*Requirement*:
All records should be written out again exactly.

*Dataset*:
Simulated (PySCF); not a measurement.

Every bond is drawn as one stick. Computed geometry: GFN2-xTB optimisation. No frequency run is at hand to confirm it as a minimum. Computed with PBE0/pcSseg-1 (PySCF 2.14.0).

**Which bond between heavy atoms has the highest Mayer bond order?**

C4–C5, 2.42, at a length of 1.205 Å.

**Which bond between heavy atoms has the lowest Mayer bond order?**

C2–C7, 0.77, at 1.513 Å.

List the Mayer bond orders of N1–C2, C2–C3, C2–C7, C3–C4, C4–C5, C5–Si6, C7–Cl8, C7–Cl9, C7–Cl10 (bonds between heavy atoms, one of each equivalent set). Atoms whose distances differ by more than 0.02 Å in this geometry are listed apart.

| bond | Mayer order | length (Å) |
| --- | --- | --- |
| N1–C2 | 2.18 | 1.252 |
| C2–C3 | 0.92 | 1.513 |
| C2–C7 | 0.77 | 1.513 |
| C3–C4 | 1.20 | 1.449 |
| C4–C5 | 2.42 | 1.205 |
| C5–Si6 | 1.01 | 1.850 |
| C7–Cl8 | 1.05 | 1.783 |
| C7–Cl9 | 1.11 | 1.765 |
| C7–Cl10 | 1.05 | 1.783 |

*Task answer*:
Simulated (PySCF); not a measurement.

Every bond is drawn as one stick. Computed geometry: GFN2-xTB optimisation. No frequency run is at hand to confirm it as a minimum. Computed with PBE0/pcSseg-1 (PySCF 2.14.0).

**Which bond between heavy atoms has the highest Mayer bond order?**

C4–C5, 2.42, at a length of 1.205 Å.

**Which bond between heavy atoms has the lowest Mayer bond order?**

C2–C7, 0.77, at 1.513 Å.

List the Mayer bond orders of N1–C2, C2–C3, C2–C7, C3–C4, C4–C5, C5–Si6, C7–Cl8, C7–Cl9, C7–Cl10 (bonds between heavy atoms, one of each equivalent set). Atoms whose distances differ by more than 0.02 Å in this geometry are listed apart.

| bond | Mayer order | length (Å) |
| --- | --- | --- |
| N1–C2 | 2.18 | 1.252 |
| C2–C3 | 0.92 | 1.513 |
| C2–C7 | 0.77 | 1.513 |
| C3–C4 | 1.20 | 1.449 |
| C4–C5 | 2.42 | 1.205 |
| C5–Si6 | 1.01 | 1.850 |
| C7–Cl8 | 1.05 | 1.783 |
| C7–Cl9 | 1.11 | 1.765 |
| C7–Cl10 | 1.05 | 1.783 |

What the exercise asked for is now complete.